Brief: Here is a block of entries. Write out its lines exactly, from the first through the one containing "520 | 500 |".

Information provided:
════════════════
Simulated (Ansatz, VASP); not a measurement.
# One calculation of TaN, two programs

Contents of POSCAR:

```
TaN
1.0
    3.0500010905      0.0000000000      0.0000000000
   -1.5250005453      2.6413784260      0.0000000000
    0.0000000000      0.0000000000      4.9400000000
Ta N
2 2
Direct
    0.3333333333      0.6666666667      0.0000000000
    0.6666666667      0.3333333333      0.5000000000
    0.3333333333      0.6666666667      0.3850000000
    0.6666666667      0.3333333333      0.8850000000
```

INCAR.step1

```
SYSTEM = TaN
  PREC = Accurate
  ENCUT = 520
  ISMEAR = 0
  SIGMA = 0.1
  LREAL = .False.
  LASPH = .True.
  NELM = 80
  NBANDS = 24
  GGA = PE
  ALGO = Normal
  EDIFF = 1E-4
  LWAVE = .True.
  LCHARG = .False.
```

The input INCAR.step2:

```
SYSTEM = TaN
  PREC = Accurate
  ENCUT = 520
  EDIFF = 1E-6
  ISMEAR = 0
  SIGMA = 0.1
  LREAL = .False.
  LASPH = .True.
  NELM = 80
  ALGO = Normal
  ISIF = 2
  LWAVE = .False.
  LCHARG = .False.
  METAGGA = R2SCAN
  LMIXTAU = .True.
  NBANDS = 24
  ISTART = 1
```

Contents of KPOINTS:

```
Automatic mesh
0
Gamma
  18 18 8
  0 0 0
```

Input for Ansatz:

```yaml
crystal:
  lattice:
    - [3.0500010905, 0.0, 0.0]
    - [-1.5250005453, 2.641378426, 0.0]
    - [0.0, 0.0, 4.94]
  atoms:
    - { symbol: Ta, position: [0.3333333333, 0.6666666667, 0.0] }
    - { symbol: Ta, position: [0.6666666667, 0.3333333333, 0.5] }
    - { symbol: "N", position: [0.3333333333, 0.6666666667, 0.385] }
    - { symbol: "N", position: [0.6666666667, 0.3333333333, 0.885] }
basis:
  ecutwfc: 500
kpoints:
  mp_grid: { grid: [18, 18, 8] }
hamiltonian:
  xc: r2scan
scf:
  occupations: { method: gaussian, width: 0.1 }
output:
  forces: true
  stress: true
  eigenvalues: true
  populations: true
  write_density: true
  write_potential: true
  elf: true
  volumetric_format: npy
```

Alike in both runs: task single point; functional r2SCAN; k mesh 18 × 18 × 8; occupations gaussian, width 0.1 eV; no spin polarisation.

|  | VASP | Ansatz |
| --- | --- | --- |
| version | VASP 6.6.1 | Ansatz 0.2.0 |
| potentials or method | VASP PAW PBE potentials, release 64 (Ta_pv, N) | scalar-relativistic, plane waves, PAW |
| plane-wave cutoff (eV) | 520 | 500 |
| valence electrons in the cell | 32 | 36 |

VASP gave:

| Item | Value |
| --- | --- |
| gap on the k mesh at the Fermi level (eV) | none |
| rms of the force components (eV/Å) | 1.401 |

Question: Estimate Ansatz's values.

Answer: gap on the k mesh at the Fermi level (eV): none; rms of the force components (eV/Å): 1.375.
════════════════

Solution:
Simulated (Ansatz, VASP); not a measurement.
# One calculation of TaN, two programs

Contents of POSCAR:

```
TaN
1.0
    3.0500010905      0.0000000000      0.0000000000
   -1.5250005453      2.6413784260      0.0000000000
    0.0000000000      0.0000000000      4.9400000000
Ta N
2 2
Direct
    0.3333333333      0.6666666667      0.0000000000
    0.6666666667      0.3333333333      0.5000000000
    0.3333333333      0.6666666667      0.3850000000
    0.6666666667      0.3333333333      0.8850000000
```

INCAR.step1

```
SYSTEM = TaN
  PREC = Accurate
  ENCUT = 520
  ISMEAR = 0
  SIGMA = 0.1
  LREAL = .False.
  LASPH = .True.
  NELM = 80
  NBANDS = 24
  GGA = PE
  ALGO = Normal
  EDIFF = 1E-4
  LWAVE = .True.
  LCHARG = .False.
```

The input INCAR.step2:

```
SYSTEM = TaN
  PREC = Accurate
  ENCUT = 520
  EDIFF = 1E-6
  ISMEAR = 0
  SIGMA = 0.1
  LREAL = .False.
  LASPH = .True.
  NELM = 80
  ALGO = Normal
  ISIF = 2
  LWAVE = .False.
  LCHARG = .False.
  METAGGA = R2SCAN
  LMIXTAU = .True.
  NBANDS = 24
  ISTART = 1
```

Contents of KPOINTS:

```
Automatic mesh
0
Gamma
  18 18 8
  0 0 0
```

Input for Ansatz:

```yaml
crystal:
  lattice:
    - [3.0500010905, 0.0, 0.0]
    - [-1.5250005453, 2.641378426, 0.0]
    - [0.0, 0.0, 4.94]
  atoms:
    - { symbol: Ta, position: [0.3333333333, 0.6666666667, 0.0] }
    - { symbol: Ta, position: [0.6666666667, 0.3333333333, 0.5] }
    - { symbol: "N", position: [0.3333333333, 0.6666666667, 0.385] }
    - { symbol: "N", position: [0.6666666667, 0.3333333333, 0.885] }
basis:
  ecutwfc: 500
kpoints:
  mp_grid: { grid: [18, 18, 8] }
hamiltonian:
  xc: r2scan
scf:
  occupations: { method: gaussian, width: 0.1 }
output:
  forces: true
  stress: true
  eigenvalues: true
  populations: true
  write_density: true
  write_potential: true
  elf: true
  volumetric_format: npy
```

Alike in both runs: task single point; functional r2SCAN; k mesh 18 × 18 × 8; occupations gaussian, width 0.1 eV; no spin polarisation.

|  | VASP | Ansatz |
| --- | --- | --- |
| version | VASP 6.6.1 | Ansatz 0.2.0 |
| potentials or method | VASP PAW PBE potentials, release 64 (Ta_pv, N) | scalar-relativistic, plane waves, PAW |
| plane-wave cutoff (eV) | 520 | 500 |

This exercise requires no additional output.